DATA TO EXAMINE ::
=== Begin Enclosure ===

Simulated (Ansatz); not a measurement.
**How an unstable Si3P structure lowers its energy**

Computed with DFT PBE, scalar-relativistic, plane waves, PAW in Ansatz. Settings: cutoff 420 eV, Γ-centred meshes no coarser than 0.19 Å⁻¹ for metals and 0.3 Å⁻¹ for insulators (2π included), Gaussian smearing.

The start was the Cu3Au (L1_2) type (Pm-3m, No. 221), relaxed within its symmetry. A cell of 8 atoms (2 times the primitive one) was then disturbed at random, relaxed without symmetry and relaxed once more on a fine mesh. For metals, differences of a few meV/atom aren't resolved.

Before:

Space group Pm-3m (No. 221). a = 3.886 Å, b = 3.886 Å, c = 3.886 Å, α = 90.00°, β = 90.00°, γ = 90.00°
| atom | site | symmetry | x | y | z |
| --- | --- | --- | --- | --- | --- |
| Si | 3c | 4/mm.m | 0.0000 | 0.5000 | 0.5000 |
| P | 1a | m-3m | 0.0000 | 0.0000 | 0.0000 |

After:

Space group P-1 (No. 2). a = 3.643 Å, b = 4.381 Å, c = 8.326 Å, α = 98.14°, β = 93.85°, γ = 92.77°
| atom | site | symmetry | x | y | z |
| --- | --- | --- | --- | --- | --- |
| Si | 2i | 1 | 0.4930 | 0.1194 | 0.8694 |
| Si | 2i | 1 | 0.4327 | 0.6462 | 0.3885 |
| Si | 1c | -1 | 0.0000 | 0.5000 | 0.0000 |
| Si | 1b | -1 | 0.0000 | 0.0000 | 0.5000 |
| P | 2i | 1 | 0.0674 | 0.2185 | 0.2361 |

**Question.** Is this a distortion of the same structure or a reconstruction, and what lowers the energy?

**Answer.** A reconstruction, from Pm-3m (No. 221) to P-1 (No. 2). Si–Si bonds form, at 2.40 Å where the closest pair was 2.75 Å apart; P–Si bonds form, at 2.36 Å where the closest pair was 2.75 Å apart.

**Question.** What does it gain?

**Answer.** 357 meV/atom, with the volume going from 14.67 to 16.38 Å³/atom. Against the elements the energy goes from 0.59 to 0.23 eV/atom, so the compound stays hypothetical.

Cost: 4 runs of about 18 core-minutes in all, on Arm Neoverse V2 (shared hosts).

=== End Enclosure ===

ACTIVITY :: Repeat only the lines above, from the first line of the entries through the line that contains "0.2185 | 0.2361 |", including both ends.

TASK SOLUTION ::
Simulated (Ansatz); not a measurement.
**How an unstable Si3P structure lowers its energy**

Computed with DFT PBE, scalar-relativistic, plane waves, PAW in Ansatz. Settings: cutoff 420 eV, Γ-centred meshes no coarser than 0.19 Å⁻¹ for metals and 0.3 Å⁻¹ for insulators (2π included), Gaussian smearing.

The start was the Cu3Au (L1_2) type (Pm-3m, No. 221), relaxed within its symmetry. A cell of 8 atoms (2 times the primitive one) was then disturbed at random, relaxed without symmetry and relaxed once more on a fine mesh. For metals, differences of a few meV/atom aren't resolved.

Before:

Space group Pm-3m (No. 221). a = 3.886 Å, b = 3.886 Å, c = 3.886 Å, α = 90.00°, β = 90.00°, γ = 90.00°
| atom | site | symmetry | x | y | z |
| --- | --- | --- | --- | --- | --- |
| Si | 3c | 4/mm.m | 0.0000 | 0.5000 | 0.5000 |
| P | 1a | m-3m | 0.0000 | 0.0000 | 0.0000 |

After:

Space group P-1 (No. 2). a = 3.643 Å, b = 4.381 Å, c = 8.326 Å, α = 98.14°, β = 93.85°, γ = 92.77°
| atom | site | symmetry | x | y | z |
| --- | --- | --- | --- | --- | --- |
| Si | 2i | 1 | 0.4930 | 0.1194 | 0.8694 |
| Si | 2i | 1 | 0.4327 | 0.6462 | 0.3885 |
| Si | 1c | -1 | 0.0000 | 0.5000 | 0.0000 |
| Si | 1b | -1 | 0.0000 | 0.0000 | 0.5000 |
| P | 2i | 1 | 0.0674 | 0.2185 | 0.2361 |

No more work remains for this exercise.